• Assignment: Give the data again in full, with every character unchanged.

• Material shown:
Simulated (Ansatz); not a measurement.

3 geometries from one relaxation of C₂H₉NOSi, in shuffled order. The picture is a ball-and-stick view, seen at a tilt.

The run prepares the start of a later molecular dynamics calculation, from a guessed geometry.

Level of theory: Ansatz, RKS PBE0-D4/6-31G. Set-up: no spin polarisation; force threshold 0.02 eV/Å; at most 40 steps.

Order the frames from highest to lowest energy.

• Response:
Simulated (Ansatz); not a measurement.

3 geometries from one relaxation of C₂H₉NOSi, in shuffled order. The picture is a ball-and-stick view, seen at a tilt.

The run prepares the start of a later molecular dynamics calculation, from a guessed geometry.

Level of theory: Ansatz, RKS PBE0-D4/6-31G. Set-up: no spin polarisation; force threshold 0.02 eV/Å; at most 40 steps.

Order the frames from highest to lowest energy.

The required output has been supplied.